• Work task
Write the entries out in full, matching them exactly.

******************************

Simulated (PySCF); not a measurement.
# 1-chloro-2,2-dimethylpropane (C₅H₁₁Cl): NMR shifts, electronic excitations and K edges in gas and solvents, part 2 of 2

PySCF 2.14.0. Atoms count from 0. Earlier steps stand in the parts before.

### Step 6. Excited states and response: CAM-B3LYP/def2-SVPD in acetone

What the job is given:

******************************

• Task output
Simulated (PySCF); not a measurement.
# 1-chloro-2,2-dimethylpropane (C₅H₁₁Cl): NMR shifts, electronic excitations and K edges in gas and solvents, part 2 of 2

PySCF 2.14.0. Atoms count from 0. Earlier steps stand in the parts before.

### Step 6. Excited states and response: CAM-B3LYP/def2-SVPD in acetone

What the job is given:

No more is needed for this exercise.